Assignment —
Up to and including the line that contains "Calculations: Ansatz (an", write out each line of the material from its first line, exactly.

Information supplied —
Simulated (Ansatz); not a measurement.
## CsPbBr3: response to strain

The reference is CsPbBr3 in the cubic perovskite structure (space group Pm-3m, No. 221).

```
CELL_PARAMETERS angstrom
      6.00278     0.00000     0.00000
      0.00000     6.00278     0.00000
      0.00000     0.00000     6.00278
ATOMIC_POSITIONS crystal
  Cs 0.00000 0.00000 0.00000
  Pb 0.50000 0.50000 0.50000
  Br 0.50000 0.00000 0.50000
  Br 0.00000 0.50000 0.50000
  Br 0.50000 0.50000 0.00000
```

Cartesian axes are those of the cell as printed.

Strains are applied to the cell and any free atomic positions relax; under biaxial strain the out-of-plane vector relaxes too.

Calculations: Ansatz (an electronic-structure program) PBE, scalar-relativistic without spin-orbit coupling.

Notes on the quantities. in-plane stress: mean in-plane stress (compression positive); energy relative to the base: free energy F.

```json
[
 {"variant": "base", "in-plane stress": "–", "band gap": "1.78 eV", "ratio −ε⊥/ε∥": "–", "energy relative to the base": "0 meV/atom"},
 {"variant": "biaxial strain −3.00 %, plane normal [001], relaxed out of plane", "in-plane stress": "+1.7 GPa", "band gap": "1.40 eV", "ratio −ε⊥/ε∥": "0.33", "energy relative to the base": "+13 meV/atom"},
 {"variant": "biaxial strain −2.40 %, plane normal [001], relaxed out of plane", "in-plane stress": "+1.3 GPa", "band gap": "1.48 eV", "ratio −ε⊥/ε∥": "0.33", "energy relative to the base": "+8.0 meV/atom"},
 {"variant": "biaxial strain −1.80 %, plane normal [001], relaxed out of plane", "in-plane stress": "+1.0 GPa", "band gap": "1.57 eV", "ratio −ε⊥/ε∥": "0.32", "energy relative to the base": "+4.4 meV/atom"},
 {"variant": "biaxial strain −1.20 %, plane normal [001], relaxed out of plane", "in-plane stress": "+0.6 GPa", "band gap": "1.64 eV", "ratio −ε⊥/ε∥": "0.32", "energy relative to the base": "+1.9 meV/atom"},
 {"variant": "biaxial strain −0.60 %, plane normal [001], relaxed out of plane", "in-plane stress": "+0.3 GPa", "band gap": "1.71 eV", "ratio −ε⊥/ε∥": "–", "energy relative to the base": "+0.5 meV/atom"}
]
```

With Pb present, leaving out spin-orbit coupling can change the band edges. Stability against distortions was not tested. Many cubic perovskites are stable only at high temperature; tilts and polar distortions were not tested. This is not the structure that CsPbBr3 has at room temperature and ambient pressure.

Written reply —
Simulated (Ansatz); not a measurement.
## CsPbBr3: response to strain

The reference is CsPbBr3 in the cubic perovskite structure (space group Pm-3m, No. 221).

```
CELL_PARAMETERS angstrom
      6.00278     0.00000     0.00000
      0.00000     6.00278     0.00000
      0.00000     0.00000     6.00278
ATOMIC_POSITIONS crystal
  Cs 0.00000 0.00000 0.00000
  Pb 0.50000 0.50000 0.50000
  Br 0.50000 0.00000 0.50000
  Br 0.00000 0.50000 0.50000
  Br 0.50000 0.50000 0.00000
```

Cartesian axes are those of the cell as printed.

Strains are applied to the cell and any free atomic positions relax; under biaxial strain the out-of-plane vector relaxes too.

Calculations: Ansatz (an electronic-structure program) PBE, scalar-relativistic without spin-orbit coupling.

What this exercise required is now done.